## Work instruction:
Restate verbatim the span of lines below between the line with "Quantity | Value |" and the line with "and 2.42 Å |", including those two lines, and only that span.

## Supplied entries:
▽

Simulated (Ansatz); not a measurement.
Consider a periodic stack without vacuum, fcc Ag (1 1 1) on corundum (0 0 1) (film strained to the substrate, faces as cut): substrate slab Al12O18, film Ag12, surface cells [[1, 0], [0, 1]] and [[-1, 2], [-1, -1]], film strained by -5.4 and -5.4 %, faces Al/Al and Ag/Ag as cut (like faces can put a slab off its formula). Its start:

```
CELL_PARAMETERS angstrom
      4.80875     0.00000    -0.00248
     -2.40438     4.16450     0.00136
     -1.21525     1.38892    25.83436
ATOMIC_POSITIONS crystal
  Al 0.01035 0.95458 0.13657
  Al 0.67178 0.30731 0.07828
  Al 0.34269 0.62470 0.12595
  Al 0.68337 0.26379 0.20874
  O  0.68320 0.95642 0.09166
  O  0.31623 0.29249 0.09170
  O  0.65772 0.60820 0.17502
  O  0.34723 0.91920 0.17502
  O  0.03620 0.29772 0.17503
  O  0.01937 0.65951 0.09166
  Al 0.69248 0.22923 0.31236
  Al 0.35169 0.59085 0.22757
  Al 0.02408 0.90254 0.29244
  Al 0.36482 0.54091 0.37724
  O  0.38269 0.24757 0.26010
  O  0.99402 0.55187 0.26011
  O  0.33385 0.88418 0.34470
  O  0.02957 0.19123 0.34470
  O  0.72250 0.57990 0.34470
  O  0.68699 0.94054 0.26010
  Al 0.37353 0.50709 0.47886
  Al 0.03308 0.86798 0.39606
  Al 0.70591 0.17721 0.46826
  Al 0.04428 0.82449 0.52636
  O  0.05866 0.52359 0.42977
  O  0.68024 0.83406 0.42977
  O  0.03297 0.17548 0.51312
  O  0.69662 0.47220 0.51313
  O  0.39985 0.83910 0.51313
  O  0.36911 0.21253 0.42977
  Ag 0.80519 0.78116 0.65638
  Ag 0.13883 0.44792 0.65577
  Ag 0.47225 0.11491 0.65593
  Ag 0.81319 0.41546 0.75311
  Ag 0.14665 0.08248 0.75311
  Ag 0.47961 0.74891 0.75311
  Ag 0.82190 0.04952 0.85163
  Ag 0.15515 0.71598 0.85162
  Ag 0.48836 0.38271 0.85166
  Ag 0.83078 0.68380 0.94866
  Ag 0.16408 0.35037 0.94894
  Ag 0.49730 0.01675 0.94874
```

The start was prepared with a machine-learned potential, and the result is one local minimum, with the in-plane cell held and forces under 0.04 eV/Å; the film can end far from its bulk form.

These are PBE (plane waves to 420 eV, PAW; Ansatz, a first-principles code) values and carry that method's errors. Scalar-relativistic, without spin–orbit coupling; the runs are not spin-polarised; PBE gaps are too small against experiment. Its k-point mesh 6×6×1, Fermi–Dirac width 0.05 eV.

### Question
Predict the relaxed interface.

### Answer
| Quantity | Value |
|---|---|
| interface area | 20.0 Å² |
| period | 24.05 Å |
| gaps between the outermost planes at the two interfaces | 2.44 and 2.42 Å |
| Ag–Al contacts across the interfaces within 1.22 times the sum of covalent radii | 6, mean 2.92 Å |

△

## Exercise response:
| Quantity | Value |
|---|---|
| interface area | 20.0 Å² |
| period | 24.05 Å |
| gaps between the outermost planes at the two interfaces | 2.44 and 2.42 Å |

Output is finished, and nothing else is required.